The data is to be transcribed in full, with nothing missed.

________________
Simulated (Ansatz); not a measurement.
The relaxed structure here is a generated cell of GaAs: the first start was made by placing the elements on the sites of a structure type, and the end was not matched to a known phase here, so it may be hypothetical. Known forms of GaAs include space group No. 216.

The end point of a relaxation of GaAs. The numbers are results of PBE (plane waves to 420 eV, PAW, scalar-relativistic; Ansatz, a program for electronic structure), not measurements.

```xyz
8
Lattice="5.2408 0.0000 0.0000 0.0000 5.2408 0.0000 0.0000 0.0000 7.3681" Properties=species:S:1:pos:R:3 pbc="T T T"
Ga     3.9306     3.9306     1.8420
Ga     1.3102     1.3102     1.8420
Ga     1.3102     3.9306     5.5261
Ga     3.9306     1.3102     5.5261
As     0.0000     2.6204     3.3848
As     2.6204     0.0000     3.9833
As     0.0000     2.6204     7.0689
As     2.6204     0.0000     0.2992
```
________________

## Worked solution
Simulated (Ansatz); not a measurement.
The relaxed structure here is a generated cell of GaAs: the first start was made by placing the elements on the sites of a structure type, and the end was not matched to a known phase here, so it may be hypothetical. Known forms of GaAs include space group No. 216.

The end point of a relaxation of GaAs. The numbers are results of PBE (plane waves to 420 eV, PAW, scalar-relativistic; Ansatz, a program for electronic structure), not measurements.

```xyz
8
Lattice="5.2408 0.0000 0.0000 0.0000 5.2408 0.0000 0.0000 0.0000 7.3681" Properties=species:S:1:pos:R:3 pbc="T T T"
Ga     3.9306     3.9306     1.8420
Ga     1.3102     1.3102     1.8420
Ga     1.3102     3.9306     5.5261
Ga     3.9306     1.3102     5.5261
As     0.0000     2.6204     3.3848
As     2.6204     0.0000     3.9833
As     0.0000     2.6204     7.0689
As     2.6204     0.0000     0.2992
```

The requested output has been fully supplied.